_EXCERPTED RECORDS_
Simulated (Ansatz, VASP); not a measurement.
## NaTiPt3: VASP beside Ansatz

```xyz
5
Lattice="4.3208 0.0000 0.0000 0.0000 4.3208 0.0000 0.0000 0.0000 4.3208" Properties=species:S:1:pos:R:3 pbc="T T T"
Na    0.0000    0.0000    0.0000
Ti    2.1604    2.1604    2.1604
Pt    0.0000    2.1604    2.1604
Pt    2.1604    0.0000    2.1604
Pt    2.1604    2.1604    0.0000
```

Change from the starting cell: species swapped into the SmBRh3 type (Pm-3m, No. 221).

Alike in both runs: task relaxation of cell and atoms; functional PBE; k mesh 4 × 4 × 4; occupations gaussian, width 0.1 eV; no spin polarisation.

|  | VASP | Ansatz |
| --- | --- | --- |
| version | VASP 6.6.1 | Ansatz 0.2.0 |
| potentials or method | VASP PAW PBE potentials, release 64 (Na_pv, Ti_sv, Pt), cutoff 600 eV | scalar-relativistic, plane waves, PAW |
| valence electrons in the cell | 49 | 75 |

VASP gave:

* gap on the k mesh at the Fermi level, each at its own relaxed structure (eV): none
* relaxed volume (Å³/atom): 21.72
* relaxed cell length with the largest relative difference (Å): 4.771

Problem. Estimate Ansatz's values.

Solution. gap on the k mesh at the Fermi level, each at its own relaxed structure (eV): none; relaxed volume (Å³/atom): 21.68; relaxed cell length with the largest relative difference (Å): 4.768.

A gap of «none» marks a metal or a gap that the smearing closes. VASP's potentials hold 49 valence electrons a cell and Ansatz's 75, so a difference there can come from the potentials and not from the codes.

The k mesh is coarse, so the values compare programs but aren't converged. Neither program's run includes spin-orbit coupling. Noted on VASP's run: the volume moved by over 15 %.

_ASSIGNMENT_
Give an exact copy of the lines above, from the top of the records to the line that contains "Problem. Estimate Ansatz's values.", taking in both ends.

_ANSWER AREA_
Simulated (Ansatz, VASP); not a measurement.
## NaTiPt3: VASP beside Ansatz

```xyz
5
Lattice="4.3208 0.0000 0.0000 0.0000 4.3208 0.0000 0.0000 0.0000 4.3208" Properties=species:S:1:pos:R:3 pbc="T T T"
Na    0.0000    0.0000    0.0000
Ti    2.1604    2.1604    2.1604
Pt    0.0000    2.1604    2.1604
Pt    2.1604    0.0000    2.1604
Pt    2.1604    2.1604    0.0000
```

Change from the starting cell: species swapped into the SmBRh3 type (Pm-3m, No. 221).

Alike in both runs: task relaxation of cell and atoms; functional PBE; k mesh 4 × 4 × 4; occupations gaussian, width 0.1 eV; no spin polarisation.

|  | VASP | Ansatz |
| --- | --- | --- |
| version | VASP 6.6.1 | Ansatz 0.2.0 |
| potentials or method | VASP PAW PBE potentials, release 64 (Na_pv, Ti_sv, Pt), cutoff 600 eV | scalar-relativistic, plane waves, PAW |
| valence electrons in the cell | 49 | 75 |

VASP gave:

* gap on the k mesh at the Fermi level, each at its own relaxed structure (eV): none
* relaxed volume (Å³/atom): 21.72
* relaxed cell length with the largest relative difference (Å): 4.771

Problem. Estimate Ansatz's values.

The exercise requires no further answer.